──────── THE DATA

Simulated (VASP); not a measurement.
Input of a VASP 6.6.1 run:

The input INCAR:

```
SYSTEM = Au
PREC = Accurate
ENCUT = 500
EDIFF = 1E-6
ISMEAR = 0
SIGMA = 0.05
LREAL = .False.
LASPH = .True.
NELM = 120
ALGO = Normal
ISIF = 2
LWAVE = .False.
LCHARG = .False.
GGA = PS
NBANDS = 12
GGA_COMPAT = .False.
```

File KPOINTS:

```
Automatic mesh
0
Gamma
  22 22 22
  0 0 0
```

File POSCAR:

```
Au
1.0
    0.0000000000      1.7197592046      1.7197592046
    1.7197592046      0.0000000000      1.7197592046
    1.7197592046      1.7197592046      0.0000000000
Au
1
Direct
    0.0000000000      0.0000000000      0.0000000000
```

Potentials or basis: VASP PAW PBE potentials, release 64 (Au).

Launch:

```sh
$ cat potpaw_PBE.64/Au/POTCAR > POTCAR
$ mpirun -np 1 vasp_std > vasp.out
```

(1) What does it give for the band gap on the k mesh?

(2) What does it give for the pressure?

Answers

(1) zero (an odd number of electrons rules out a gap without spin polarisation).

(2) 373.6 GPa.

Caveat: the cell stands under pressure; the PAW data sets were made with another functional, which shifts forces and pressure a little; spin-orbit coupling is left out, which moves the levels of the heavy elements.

────────────────

Would you set down, word for word, the lines from the opening of the entries above through the line with "(2) 373.6 GPa.", both included, and no others?

Simulated (VASP); not a measurement.
Input of a VASP 6.6.1 run:

The input INCAR:

```
SYSTEM = Au
PREC = Accurate
ENCUT = 500
EDIFF = 1E-6
ISMEAR = 0
SIGMA = 0.05
LREAL = .False.
LASPH = .True.
NELM = 120
ALGO = Normal
ISIF = 2
LWAVE = .False.
LCHARG = .False.
GGA = PS
NBANDS = 12
GGA_COMPAT = .False.
```

File KPOINTS:

```
Automatic mesh
0
Gamma
  22 22 22
  0 0 0
```

File POSCAR:

```
Au
1.0
    0.0000000000      1.7197592046      1.7197592046
    1.7197592046      0.0000000000      1.7197592046
    1.7197592046      1.7197592046      0.0000000000
Au
1
Direct
    0.0000000000      0.0000000000      0.0000000000
```

Potentials or basis: VASP PAW PBE potentials, release 64 (Au).

Launch:

```sh
$ cat potpaw_PBE.64/Au/POTCAR > POTCAR
$ mpirun -np 1 vasp_std > vasp.out
```

(1) What does it give for the band gap on the k mesh?

(2) What does it give for the pressure?

Answers

(1) zero (an odd number of electrons rules out a gap without spin polarisation).

(2) 373.6 GPa.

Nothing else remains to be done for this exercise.